* **EXTRACTED INFORMATION**
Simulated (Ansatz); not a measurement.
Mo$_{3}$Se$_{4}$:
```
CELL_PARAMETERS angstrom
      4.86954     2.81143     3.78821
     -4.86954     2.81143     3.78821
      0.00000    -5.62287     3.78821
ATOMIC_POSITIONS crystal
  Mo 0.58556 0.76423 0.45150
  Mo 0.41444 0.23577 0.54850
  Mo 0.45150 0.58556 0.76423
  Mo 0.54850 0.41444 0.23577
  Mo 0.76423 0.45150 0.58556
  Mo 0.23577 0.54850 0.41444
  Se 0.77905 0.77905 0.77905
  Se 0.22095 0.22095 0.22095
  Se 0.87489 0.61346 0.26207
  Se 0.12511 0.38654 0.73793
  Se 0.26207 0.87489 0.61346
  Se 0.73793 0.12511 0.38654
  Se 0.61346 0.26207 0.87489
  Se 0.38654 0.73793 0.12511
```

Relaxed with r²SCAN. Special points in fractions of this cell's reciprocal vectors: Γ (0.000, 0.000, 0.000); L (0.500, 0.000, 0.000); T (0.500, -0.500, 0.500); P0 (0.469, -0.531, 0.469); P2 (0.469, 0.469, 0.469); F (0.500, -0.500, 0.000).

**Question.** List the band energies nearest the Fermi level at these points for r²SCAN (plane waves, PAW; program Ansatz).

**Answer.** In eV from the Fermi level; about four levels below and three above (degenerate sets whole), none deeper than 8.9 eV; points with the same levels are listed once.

* **REQUIRED ACTION**
The records above must be reproduced word for word.

* **YOUR SOLUTION**
Simulated (Ansatz); not a measurement.
Mo$_{3}$Se$_{4}$:
```
CELL_PARAMETERS angstrom
      4.86954     2.81143     3.78821
     -4.86954     2.81143     3.78821
      0.00000    -5.62287     3.78821
ATOMIC_POSITIONS crystal
  Mo 0.58556 0.76423 0.45150
  Mo 0.41444 0.23577 0.54850
  Mo 0.45150 0.58556 0.76423
  Mo 0.54850 0.41444 0.23577
  Mo 0.76423 0.45150 0.58556
  Mo 0.23577 0.54850 0.41444
  Se 0.77905 0.77905 0.77905
  Se 0.22095 0.22095 0.22095
  Se 0.87489 0.61346 0.26207
  Se 0.12511 0.38654 0.73793
  Se 0.26207 0.87489 0.61346
  Se 0.73793 0.12511 0.38654
  Se 0.61346 0.26207 0.87489
  Se 0.38654 0.73793 0.12511
```

Relaxed with r²SCAN. Special points in fractions of this cell's reciprocal vectors: Γ (0.000, 0.000, 0.000); L (0.500, 0.000, 0.000); T (0.500, -0.500, 0.500); P0 (0.469, -0.531, 0.469); P2 (0.469, 0.469, 0.469); F (0.500, -0.500, 0.000).

**Question.** List the band energies nearest the Fermi level at these points for r²SCAN (plane waves, PAW; program Ansatz).

**Answer.** In eV from the Fermi level; about four levels below and three above (degenerate sets whole), none deeper than 8.9 eV; points with the same levels are listed once.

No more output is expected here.